• • •

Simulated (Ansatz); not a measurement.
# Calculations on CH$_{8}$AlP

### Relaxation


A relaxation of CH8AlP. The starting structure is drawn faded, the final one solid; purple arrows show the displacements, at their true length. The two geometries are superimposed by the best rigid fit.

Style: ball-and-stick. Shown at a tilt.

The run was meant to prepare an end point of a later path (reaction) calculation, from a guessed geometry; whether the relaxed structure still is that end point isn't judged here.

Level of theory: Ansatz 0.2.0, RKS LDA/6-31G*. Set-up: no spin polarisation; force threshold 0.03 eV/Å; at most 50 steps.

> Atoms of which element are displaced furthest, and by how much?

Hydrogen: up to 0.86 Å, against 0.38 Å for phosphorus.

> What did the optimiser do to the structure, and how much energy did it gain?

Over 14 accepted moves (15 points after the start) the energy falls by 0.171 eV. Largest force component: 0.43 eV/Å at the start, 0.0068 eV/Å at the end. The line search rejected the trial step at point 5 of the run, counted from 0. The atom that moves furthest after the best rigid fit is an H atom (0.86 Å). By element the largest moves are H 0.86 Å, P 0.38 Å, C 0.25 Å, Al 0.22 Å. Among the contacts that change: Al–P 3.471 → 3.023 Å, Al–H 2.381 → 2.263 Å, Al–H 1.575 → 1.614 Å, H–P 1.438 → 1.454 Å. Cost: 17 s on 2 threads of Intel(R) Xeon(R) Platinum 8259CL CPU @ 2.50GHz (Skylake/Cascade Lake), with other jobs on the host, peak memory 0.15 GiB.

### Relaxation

• • •

Every line of the material is to be set down again verbatim.

Simulated (Ansatz); not a measurement.
# Calculations on CH$_{8}$AlP

### Relaxation


A relaxation of CH8AlP. The starting structure is drawn faded, the final one solid; purple arrows show the displacements, at their true length. The two geometries are superimposed by the best rigid fit.

Style: ball-and-stick. Shown at a tilt.

The run was meant to prepare an end point of a later path (reaction) calculation, from a guessed geometry; whether the relaxed structure still is that end point isn't judged here.

Level of theory: Ansatz 0.2.0, RKS LDA/6-31G*. Set-up: no spin polarisation; force threshold 0.03 eV/Å; at most 50 steps.

> Atoms of which element are displaced furthest, and by how much?

Hydrogen: up to 0.86 Å, against 0.38 Å for phosphorus.

> What did the optimiser do to the structure, and how much energy did it gain?

Over 14 accepted moves (15 points after the start) the energy falls by 0.171 eV. Largest force component: 0.43 eV/Å at the start, 0.0068 eV/Å at the end. The line search rejected the trial step at point 5 of the run, counted from 0. The atom that moves furthest after the best rigid fit is an H atom (0.86 Å). By element the largest moves are H 0.86 Å, P 0.38 Å, C 0.25 Å, Al 0.22 Å. Among the contacts that change: Al–P 3.471 → 3.023 Å, Al–H 2.381 → 2.263 Å, Al–H 1.575 → 1.614 Å, H–P 1.438 → 1.454 Å. Cost: 17 s on 2 threads of Intel(R) Xeon(R) Platinum 8259CL CPU @ 2.50GHz (Skylake/Cascade Lake), with other jobs on the host, peak memory 0.15 GiB.

### Relaxation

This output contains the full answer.